## Task item
Retype each line of the listing. Do not alter anything.

## Data records
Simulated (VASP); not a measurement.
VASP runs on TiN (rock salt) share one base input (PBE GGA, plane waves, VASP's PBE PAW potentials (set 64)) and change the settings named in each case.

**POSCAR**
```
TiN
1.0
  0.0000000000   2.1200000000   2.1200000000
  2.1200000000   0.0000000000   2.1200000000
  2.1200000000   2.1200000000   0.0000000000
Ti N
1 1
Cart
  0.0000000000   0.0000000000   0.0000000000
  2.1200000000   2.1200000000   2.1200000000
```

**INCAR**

## Result
Simulated (VASP); not a measurement.
VASP runs on TiN (rock salt) share one base input (PBE GGA, plane waves, VASP's PBE PAW potentials (set 64)) and change the settings named in each case.

**POSCAR**
```
TiN
1.0
  0.0000000000   2.1200000000   2.1200000000
  2.1200000000   0.0000000000   2.1200000000
  2.1200000000   2.1200000000   0.0000000000
Ti N
1 1
Cart
  0.0000000000   0.0000000000   0.0000000000
  2.1200000000   2.1200000000   2.1200000000
```

**INCAR**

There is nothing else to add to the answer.